**Requirement**
Every line below from the one containing "(2) The same" through the one containing "0.000 | 0.00 |" must be transcribed exactly. Omit all lines outside that stretch.

[Input data — start]

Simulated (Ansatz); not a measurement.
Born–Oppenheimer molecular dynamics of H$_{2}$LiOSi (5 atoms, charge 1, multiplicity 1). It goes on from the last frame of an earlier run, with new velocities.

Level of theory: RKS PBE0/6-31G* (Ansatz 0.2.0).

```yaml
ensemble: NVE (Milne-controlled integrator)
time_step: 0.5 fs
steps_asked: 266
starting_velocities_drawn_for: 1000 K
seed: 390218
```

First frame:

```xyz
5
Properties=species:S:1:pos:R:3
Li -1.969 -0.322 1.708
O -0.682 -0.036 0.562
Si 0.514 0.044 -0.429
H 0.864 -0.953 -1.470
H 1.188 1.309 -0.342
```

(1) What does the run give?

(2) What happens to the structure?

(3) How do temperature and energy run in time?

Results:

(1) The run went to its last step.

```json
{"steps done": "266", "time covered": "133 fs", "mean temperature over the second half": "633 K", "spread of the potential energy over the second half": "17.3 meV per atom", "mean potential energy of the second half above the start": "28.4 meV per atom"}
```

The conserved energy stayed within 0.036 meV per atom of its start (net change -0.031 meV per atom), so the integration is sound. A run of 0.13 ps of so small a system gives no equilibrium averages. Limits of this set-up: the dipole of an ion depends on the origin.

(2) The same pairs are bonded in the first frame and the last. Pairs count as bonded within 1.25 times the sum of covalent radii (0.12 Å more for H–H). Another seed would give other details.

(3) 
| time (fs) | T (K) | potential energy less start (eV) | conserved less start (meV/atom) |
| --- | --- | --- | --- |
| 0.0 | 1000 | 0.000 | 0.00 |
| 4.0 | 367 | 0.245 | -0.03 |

[Input data — finish]

**Answer box**
(2) The same pairs are bonded in the first frame and the last. Pairs count as bonded within 1.25 times the sum of covalent radii (0.12 Å more for H–H). Another seed would give other details.

(3) 
| time (fs) | T (K) | potential energy less start (eV) | conserved less start (meV/atom) |
| --- | --- | --- | --- |
| 0.0 | 1000 | 0.000 | 0.00 |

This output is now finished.